The line containing "Symmetry was held" marks the end: output every line of the data up to it, and that line too, exactly as written.

RECORD EXTRACTS —

-.-.-

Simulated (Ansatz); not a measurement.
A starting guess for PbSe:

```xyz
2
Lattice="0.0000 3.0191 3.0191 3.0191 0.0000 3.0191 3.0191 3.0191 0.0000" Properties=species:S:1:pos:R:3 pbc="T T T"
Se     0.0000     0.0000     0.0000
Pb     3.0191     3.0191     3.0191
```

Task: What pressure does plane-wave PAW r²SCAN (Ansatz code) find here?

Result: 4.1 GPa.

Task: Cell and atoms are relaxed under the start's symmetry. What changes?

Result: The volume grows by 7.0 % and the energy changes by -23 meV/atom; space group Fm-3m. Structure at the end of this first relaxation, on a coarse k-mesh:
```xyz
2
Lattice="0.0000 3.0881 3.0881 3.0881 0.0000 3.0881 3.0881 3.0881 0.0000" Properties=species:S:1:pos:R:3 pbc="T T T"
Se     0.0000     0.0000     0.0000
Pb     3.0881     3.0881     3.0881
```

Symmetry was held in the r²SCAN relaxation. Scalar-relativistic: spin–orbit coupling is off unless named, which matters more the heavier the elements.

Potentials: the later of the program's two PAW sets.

-.-.-

TASK ANSWER —
Simulated (Ansatz); not a measurement.
A starting guess for PbSe:

```xyz
2
Lattice="0.0000 3.0191 3.0191 3.0191 0.0000 3.0191 3.0191 3.0191 0.0000" Properties=species:S:1:pos:R:3 pbc="T T T"
Se     0.0000     0.0000     0.0000
Pb     3.0191     3.0191     3.0191
```

Task: What pressure does plane-wave PAW r²SCAN (Ansatz code) find here?

Result: 4.1 GPa.

Task: Cell and atoms are relaxed under the start's symmetry. What changes?

Result: The volume grows by 7.0 % and the energy changes by -23 meV/atom; space group Fm-3m. Structure at the end of this first relaxation, on a coarse k-mesh:
```xyz
2
Lattice="0.0000 3.0881 3.0881 3.0881 0.0000 3.0881 3.0881 3.0881 0.0000" Properties=species:S:1:pos:R:3 pbc="T T T"
Se     0.0000     0.0000     0.0000
Pb     3.0881     3.0881     3.0881
```

Symmetry was held in the r²SCAN relaxation. Scalar-relativistic: spin–orbit coupling is off unless named, which matters more the heavier the elements.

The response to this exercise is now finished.